*Work item:*
Retype all of the data without changing a single word.

------------------------------------

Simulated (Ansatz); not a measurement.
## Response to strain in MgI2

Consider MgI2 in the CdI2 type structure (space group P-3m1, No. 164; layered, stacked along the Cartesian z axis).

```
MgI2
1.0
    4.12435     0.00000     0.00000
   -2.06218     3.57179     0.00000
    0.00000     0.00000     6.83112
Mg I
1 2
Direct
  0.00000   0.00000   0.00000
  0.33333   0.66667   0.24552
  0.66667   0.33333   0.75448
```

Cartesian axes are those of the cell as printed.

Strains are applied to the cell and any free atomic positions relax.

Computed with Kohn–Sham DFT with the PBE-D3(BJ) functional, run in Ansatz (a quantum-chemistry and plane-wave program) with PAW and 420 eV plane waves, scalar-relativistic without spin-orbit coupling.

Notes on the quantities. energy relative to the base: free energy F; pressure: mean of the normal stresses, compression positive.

------------------------------------

*Expected answer:*
Simulated (Ansatz); not a measurement.
## Response to strain in MgI2

Consider MgI2 in the CdI2 type structure (space group P-3m1, No. 164; layered, stacked along the Cartesian z axis).

```
MgI2
1.0
    4.12435     0.00000     0.00000
   -2.06218     3.57179     0.00000
    0.00000     0.00000     6.83112
Mg I
1 2
Direct
  0.00000   0.00000   0.00000
  0.33333   0.66667   0.24552
  0.66667   0.33333   0.75448
```

Cartesian axes are those of the cell as printed.

Strains are applied to the cell and any free atomic positions relax.

Computed with Kohn–Sham DFT with the PBE-D3(BJ) functional, run in Ansatz (a quantum-chemistry and plane-wave program) with PAW and 420 eV plane waves, scalar-relativistic without spin-orbit coupling.

Notes on the quantities. energy relative to the base: free energy F; pressure: mean of the normal stresses, compression positive.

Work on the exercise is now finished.